- [Task item]
Copy each line of the following material exactly.

################

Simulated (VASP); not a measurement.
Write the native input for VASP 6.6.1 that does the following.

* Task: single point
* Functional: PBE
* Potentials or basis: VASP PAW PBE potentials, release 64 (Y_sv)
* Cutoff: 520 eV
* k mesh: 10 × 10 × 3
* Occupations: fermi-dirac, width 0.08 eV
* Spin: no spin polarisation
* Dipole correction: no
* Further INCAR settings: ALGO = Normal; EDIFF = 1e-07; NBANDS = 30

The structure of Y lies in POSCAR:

################

- [Worked solution]
Simulated (VASP); not a measurement.
Write the native input for VASP 6.6.1 that does the following.

* Task: single point
* Functional: PBE
* Potentials or basis: VASP PAW PBE potentials, release 64 (Y_sv)
* Cutoff: 520 eV
* k mesh: 10 × 10 × 3
* Occupations: fermi-dirac, width 0.08 eV
* Spin: no spin polarisation
* Dipole correction: no
* Further INCAR settings: ALGO = Normal; EDIFF = 1e-07; NBANDS = 30

The structure of Y lies in POSCAR:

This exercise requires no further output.